--- DATA SUPPLIED Enclosed Below ---
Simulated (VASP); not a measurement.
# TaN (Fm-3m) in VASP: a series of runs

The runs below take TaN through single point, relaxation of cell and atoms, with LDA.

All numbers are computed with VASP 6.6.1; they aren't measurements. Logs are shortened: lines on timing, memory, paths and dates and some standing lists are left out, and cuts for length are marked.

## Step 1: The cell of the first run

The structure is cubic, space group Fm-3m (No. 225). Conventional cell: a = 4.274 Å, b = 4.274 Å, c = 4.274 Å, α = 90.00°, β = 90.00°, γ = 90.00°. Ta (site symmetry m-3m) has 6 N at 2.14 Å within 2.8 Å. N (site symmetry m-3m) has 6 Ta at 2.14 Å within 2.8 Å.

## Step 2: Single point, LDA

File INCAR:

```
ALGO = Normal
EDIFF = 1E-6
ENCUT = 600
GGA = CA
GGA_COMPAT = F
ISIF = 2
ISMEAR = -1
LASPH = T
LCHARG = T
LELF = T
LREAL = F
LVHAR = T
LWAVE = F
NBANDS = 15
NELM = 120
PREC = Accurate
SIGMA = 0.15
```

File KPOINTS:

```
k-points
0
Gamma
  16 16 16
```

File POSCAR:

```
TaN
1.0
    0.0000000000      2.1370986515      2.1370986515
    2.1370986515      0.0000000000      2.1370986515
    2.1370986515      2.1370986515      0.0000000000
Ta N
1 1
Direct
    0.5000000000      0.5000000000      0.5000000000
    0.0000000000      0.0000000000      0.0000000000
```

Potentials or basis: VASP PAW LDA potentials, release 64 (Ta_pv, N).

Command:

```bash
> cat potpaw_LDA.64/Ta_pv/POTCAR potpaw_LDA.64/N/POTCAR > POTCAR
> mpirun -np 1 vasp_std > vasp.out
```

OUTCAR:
--- End of Enclosed DATA SUPPLIED ---

__TASK ITEM__.
Repeat the whole listing above without any change.

__YOUR RESPONSE__.
Simulated (VASP); not a measurement.
# TaN (Fm-3m) in VASP: a series of runs

The runs below take TaN through single point, relaxation of cell and atoms, with LDA.

All numbers are computed with VASP 6.6.1; they aren't measurements. Logs are shortened: lines on timing, memory, paths and dates and some standing lists are left out, and cuts for length are marked.

## Step 1: The cell of the first run

The structure is cubic, space group Fm-3m (No. 225). Conventional cell: a = 4.274 Å, b = 4.274 Å, c = 4.274 Å, α = 90.00°, β = 90.00°, γ = 90.00°. Ta (site symmetry m-3m) has 6 N at 2.14 Å within 2.8 Å. N (site symmetry m-3m) has 6 Ta at 2.14 Å within 2.8 Å.

## Step 2: Single point, LDA

File INCAR:

```
ALGO = Normal
EDIFF = 1E-6
ENCUT = 600
GGA = CA
GGA_COMPAT = F
ISIF = 2
ISMEAR = -1
LASPH = T
LCHARG = T
LELF = T
LREAL = F
LVHAR = T
LWAVE = F
NBANDS = 15
NELM = 120
PREC = Accurate
SIGMA = 0.15
```

File KPOINTS:

```
k-points
0
Gamma
  16 16 16
```

File POSCAR:

```
TaN
1.0
    0.0000000000      2.1370986515      2.1370986515
    2.1370986515      0.0000000000      2.1370986515
    2.1370986515      2.1370986515      0.0000000000
Ta N
1 1
Direct
    0.5000000000      0.5000000000      0.5000000000
    0.0000000000      0.0000000000      0.0000000000
```

Potentials or basis: VASP PAW LDA potentials, release 64 (Ta_pv, N).

Command:

```bash
> cat potpaw_LDA.64/Ta_pv/POTCAR potpaw_LDA.64/N/POTCAR > POTCAR
> mpirun -np 1 vasp_std > vasp.out
```

OUTCAR:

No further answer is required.